» Data supplied:
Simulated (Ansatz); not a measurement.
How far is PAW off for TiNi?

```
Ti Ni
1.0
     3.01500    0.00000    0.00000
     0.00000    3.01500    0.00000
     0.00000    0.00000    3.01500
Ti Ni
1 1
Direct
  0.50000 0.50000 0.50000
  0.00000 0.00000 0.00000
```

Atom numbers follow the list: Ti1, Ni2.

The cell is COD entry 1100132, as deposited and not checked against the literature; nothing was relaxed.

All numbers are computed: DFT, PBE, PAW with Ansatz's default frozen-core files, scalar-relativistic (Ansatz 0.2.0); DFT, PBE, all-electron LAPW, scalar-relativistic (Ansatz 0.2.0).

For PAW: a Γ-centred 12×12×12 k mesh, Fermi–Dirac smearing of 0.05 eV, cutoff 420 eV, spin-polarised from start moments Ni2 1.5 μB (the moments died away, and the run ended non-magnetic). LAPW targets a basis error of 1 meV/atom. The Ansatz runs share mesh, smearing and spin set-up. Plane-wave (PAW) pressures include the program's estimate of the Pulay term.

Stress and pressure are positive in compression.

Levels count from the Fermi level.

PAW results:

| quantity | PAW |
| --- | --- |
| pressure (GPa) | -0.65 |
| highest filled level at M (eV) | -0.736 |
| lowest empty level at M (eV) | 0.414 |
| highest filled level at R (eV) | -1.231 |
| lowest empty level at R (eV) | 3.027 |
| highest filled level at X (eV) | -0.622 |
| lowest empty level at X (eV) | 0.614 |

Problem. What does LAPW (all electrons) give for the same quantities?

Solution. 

» Assignment: Write out the whole listing again. Match it word for word.

» Task result:
Simulated (Ansatz); not a measurement.
How far is PAW off for TiNi?

```
Ti Ni
1.0
     3.01500    0.00000    0.00000
     0.00000    3.01500    0.00000
     0.00000    0.00000    3.01500
Ti Ni
1 1
Direct
  0.50000 0.50000 0.50000
  0.00000 0.00000 0.00000
```

Atom numbers follow the list: Ti1, Ni2.

The cell is COD entry 1100132, as deposited and not checked against the literature; nothing was relaxed.

All numbers are computed: DFT, PBE, PAW with Ansatz's default frozen-core files, scalar-relativistic (Ansatz 0.2.0); DFT, PBE, all-electron LAPW, scalar-relativistic (Ansatz 0.2.0).

For PAW: a Γ-centred 12×12×12 k mesh, Fermi–Dirac smearing of 0.05 eV, cutoff 420 eV, spin-polarised from start moments Ni2 1.5 μB (the moments died away, and the run ended non-magnetic). LAPW targets a basis error of 1 meV/atom. The Ansatz runs share mesh, smearing and spin set-up. Plane-wave (PAW) pressures include the program's estimate of the Pulay term.

Stress and pressure are positive in compression.

Levels count from the Fermi level.

PAW results:

| quantity | PAW |
| --- | --- |
| pressure (GPa) | -0.65 |
| highest filled level at M (eV) | -0.736 |
| lowest empty level at M (eV) | 0.414 |
| highest filled level at R (eV) | -1.231 |
| lowest empty level at R (eV) | 3.027 |
| highest filled level at X (eV) | -0.622 |
| lowest empty level at X (eV) | 0.614 |

Problem. What does LAPW (all electrons) give for the same quantities?

Solution. 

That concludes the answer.